Top of Material shown
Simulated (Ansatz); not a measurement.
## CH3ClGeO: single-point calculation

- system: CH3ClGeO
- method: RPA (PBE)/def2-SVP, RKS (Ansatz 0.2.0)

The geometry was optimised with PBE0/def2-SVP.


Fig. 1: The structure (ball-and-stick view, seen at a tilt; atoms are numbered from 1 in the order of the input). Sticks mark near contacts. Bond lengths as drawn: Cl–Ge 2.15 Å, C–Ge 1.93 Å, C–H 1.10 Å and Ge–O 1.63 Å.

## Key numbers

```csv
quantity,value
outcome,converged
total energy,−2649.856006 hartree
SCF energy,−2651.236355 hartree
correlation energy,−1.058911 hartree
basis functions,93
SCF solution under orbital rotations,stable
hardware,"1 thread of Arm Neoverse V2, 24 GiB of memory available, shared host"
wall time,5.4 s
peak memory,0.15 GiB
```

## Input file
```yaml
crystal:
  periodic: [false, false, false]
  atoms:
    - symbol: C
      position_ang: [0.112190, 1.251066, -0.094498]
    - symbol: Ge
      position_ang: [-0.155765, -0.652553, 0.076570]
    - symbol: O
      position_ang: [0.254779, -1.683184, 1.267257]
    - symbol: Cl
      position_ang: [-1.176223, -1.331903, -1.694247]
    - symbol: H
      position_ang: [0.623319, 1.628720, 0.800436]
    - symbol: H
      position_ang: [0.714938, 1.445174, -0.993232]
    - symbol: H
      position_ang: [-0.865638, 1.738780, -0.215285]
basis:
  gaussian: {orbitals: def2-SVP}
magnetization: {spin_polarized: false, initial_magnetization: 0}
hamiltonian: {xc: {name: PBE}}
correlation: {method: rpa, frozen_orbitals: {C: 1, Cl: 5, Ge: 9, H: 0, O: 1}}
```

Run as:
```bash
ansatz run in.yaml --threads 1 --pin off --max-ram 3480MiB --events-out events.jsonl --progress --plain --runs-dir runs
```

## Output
Bottom of Material shown

Work item.
In the data above, repeat exactly each line from the first through the line that contains "The geometry was", and give nothing else.

Answer box.
Simulated (Ansatz); not a measurement.
## CH3ClGeO: single-point calculation

- system: CH3ClGeO
- method: RPA (PBE)/def2-SVP, RKS (Ansatz 0.2.0)

The geometry was optimised with PBE0/def2-SVP.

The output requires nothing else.